Supplied material:
⟨
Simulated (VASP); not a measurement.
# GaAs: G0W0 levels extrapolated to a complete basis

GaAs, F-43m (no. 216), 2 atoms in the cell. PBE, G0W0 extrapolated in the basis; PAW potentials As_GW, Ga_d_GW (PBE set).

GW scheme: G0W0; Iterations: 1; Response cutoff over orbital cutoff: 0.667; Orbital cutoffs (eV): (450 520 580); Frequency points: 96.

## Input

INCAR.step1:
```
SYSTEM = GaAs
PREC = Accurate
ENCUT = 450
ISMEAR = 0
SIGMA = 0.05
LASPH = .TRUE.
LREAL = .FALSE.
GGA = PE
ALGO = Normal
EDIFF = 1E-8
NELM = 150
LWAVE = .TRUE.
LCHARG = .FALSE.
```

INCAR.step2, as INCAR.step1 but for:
⟩

Brief:
Reproduce the material precisely, including every line.

Task response:
Simulated (VASP); not a measurement.
# GaAs: G0W0 levels extrapolated to a complete basis

GaAs, F-43m (no. 216), 2 atoms in the cell. PBE, G0W0 extrapolated in the basis; PAW potentials As_GW, Ga_d_GW (PBE set).

GW scheme: G0W0; Iterations: 1; Response cutoff over orbital cutoff: 0.667; Orbital cutoffs (eV): (450 520 580); Frequency points: 96.

## Input

INCAR.step1:
```
SYSTEM = GaAs
PREC = Accurate
ENCUT = 450
ISMEAR = 0
SIGMA = 0.05
LASPH = .TRUE.
LREAL = .FALSE.
GGA = PE
ALGO = Normal
EDIFF = 1E-8
NELM = 150
LWAVE = .TRUE.
LCHARG = .FALSE.
```

INCAR.step2, as INCAR.step1 but for:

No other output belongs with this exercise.